★ ★ ★ ★
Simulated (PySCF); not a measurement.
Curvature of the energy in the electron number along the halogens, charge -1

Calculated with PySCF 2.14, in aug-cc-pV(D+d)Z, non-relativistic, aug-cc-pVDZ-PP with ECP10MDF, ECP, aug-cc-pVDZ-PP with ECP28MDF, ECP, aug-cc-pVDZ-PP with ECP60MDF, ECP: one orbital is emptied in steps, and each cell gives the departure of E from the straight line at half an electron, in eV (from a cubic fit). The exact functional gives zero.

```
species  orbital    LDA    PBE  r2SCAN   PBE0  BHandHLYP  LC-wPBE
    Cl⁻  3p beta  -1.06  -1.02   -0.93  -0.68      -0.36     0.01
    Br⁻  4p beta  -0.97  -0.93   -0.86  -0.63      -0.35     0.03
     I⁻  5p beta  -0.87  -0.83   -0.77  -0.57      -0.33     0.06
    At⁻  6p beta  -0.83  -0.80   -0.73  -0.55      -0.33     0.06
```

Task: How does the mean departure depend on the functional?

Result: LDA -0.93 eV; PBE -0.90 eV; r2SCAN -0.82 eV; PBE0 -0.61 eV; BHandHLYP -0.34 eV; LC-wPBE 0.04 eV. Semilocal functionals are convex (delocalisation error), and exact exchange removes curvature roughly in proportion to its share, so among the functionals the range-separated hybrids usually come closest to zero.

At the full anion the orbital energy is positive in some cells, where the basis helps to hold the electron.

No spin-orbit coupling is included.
★ ★ ★ ★

What are the lines, exactly as written above, from the line with "Task: How does" to the line with "At the full", both included? Output only those.

▶ **Reply**
Task: How does the mean departure depend on the functional?

Result: LDA -0.93 eV; PBE -0.90 eV; r2SCAN -0.82 eV; PBE0 -0.61 eV; BHandHLYP -0.34 eV; LC-wPBE 0.04 eV. Semilocal functionals are convex (delocalisation error), and exact exchange removes curvature roughly in proportion to its share, so among the functionals the range-separated hybrids usually come closest to zero.

At the full anion the orbital energy is positive in some cells, where the basis helps to hold the electron.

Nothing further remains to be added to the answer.